Work task. Will you transcribe the entries that follow, exactly and in full?

Extracted entries.
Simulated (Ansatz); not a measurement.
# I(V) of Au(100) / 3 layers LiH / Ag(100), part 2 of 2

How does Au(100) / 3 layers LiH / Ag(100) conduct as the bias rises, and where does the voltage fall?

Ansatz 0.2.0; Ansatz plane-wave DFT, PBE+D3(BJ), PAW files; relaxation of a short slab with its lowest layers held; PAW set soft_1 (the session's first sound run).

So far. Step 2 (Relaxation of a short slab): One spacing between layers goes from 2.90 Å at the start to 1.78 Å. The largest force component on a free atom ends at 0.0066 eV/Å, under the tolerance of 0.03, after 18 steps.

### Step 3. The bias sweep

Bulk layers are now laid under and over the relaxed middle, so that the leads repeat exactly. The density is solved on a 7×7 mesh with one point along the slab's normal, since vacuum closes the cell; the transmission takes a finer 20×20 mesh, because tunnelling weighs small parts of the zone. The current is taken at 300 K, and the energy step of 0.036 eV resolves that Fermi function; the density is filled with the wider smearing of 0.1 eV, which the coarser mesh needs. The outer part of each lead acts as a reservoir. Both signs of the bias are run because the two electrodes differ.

Written solution.
Simulated (Ansatz); not a measurement.
# I(V) of Au(100) / 3 layers LiH / Ag(100), part 2 of 2

How does Au(100) / 3 layers LiH / Ag(100) conduct as the bias rises, and where does the voltage fall?

Ansatz 0.2.0; Ansatz plane-wave DFT, PBE+D3(BJ), PAW files; relaxation of a short slab with its lowest layers held; PAW set soft_1 (the session's first sound run).

So far. Step 2 (Relaxation of a short slab): One spacing between layers goes from 2.90 Å at the start to 1.78 Å. The largest force component on a free atom ends at 0.0066 eV/Å, under the tolerance of 0.03, after 18 steps.

### Step 3. The bias sweep

Bulk layers are now laid under and over the relaxed middle, so that the leads repeat exactly. The density is solved on a 7×7 mesh with one point along the slab's normal, since vacuum closes the cell; the transmission takes a finer 20×20 mesh, because tunnelling weighs small parts of the zone. The current is taken at 300 K, and the energy step of 0.036 eV resolves that Fermi function; the density is filled with the wider smearing of 0.1 eV, which the coarser mesh needs. The outer part of each lead acts as a reservoir. Both signs of the bias are run because the two electrodes differ.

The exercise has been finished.